● RAW DATA
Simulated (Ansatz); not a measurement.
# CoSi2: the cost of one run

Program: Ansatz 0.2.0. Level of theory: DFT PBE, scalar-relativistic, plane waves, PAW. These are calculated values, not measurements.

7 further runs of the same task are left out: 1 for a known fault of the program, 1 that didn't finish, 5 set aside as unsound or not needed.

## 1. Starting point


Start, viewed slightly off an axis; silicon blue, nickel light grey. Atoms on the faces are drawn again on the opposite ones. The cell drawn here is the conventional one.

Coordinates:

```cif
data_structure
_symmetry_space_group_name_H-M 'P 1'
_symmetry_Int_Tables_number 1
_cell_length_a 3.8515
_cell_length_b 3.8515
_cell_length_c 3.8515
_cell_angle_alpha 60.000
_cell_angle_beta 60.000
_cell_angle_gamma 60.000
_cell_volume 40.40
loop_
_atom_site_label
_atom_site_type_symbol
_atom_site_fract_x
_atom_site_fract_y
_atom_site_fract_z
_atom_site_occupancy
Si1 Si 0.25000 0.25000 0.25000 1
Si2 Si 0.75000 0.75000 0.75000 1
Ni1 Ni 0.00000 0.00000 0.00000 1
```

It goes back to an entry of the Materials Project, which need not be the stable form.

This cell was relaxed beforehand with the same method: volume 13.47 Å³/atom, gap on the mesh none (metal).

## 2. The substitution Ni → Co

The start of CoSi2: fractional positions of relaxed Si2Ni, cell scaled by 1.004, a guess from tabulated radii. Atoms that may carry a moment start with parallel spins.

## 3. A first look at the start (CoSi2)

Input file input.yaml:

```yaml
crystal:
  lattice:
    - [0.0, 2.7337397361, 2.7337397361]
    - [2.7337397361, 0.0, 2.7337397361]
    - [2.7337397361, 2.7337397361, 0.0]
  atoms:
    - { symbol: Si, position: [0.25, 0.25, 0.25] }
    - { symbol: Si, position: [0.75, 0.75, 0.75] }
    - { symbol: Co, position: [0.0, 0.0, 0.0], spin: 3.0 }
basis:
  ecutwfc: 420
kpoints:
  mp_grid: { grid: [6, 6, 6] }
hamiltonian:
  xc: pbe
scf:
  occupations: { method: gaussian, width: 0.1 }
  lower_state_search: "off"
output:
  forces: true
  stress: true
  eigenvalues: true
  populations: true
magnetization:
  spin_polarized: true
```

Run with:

● ACTION ITEM
Quote the data above from the line containing "# CoSi2: the cost of one run" to the line containing "## 1. Starting point", inclusive, and stop.

● EXERCISE ANSWER
# CoSi2: the cost of one run

Program: Ansatz 0.2.0. Level of theory: DFT PBE, scalar-relativistic, plane waves, PAW. These are calculated values, not measurements.

7 further runs of the same task are left out: 1 for a known fault of the program, 1 that didn't finish, 5 set aside as unsound or not needed.

## 1. Starting point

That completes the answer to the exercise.